**PROVIDED RECORDS**
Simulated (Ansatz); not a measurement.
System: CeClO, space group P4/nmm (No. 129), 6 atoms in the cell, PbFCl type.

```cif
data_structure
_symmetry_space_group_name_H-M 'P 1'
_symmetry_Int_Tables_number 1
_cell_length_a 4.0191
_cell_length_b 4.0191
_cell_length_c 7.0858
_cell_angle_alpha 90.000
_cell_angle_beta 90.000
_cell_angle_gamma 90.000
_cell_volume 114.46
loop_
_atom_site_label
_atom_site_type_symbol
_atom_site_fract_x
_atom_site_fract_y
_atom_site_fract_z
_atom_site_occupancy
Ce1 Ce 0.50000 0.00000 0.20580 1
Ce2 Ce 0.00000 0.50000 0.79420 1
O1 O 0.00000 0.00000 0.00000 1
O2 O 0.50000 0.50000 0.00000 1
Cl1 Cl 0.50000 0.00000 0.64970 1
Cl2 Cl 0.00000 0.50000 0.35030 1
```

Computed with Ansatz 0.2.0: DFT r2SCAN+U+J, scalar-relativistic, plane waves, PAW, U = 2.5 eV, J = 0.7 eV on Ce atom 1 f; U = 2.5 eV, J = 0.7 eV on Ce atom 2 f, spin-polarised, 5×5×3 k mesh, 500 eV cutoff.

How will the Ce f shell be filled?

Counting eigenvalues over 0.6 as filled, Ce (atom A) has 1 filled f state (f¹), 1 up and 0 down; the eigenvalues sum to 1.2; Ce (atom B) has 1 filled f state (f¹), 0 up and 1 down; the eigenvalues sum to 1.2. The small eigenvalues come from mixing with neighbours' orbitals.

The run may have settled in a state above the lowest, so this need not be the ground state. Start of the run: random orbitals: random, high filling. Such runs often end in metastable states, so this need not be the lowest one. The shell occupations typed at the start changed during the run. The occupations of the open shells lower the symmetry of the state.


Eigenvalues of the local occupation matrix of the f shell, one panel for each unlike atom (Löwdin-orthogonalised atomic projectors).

**EXERCISE**
Write out, unaltered, the lines from the opening of the listing through the line that includes "The run may".

**TASK ANSWER**
Simulated (Ansatz); not a measurement.
System: CeClO, space group P4/nmm (No. 129), 6 atoms in the cell, PbFCl type.

```cif
data_structure
_symmetry_space_group_name_H-M 'P 1'
_symmetry_Int_Tables_number 1
_cell_length_a 4.0191
_cell_length_b 4.0191
_cell_length_c 7.0858
_cell_angle_alpha 90.000
_cell_angle_beta 90.000
_cell_angle_gamma 90.000
_cell_volume 114.46
loop_
_atom_site_label
_atom_site_type_symbol
_atom_site_fract_x
_atom_site_fract_y
_atom_site_fract_z
_atom_site_occupancy
Ce1 Ce 0.50000 0.00000 0.20580 1
Ce2 Ce 0.00000 0.50000 0.79420 1
O1 O 0.00000 0.00000 0.00000 1
O2 O 0.50000 0.50000 0.00000 1
Cl1 Cl 0.50000 0.00000 0.64970 1
Cl2 Cl 0.00000 0.50000 0.35030 1
```

Computed with Ansatz 0.2.0: DFT r2SCAN+U+J, scalar-relativistic, plane waves, PAW, U = 2.5 eV, J = 0.7 eV on Ce atom 1 f; U = 2.5 eV, J = 0.7 eV on Ce atom 2 f, spin-polarised, 5×5×3 k mesh, 500 eV cutoff.

How will the Ce f shell be filled?

Counting eigenvalues over 0.6 as filled, Ce (atom A) has 1 filled f state (f¹), 1 up and 0 down; the eigenvalues sum to 1.2; Ce (atom B) has 1 filled f state (f¹), 0 up and 1 down; the eigenvalues sum to 1.2. The small eigenvalues come from mixing with neighbours' orbitals.

The run may have settled in a state above the lowest, so this need not be the ground state. Start of the run: random orbitals: random, high filling. Such runs often end in metastable states, so this need not be the lowest one. The shell occupations typed at the start changed during the run. The occupations of the open shells lower the symmetry of the state.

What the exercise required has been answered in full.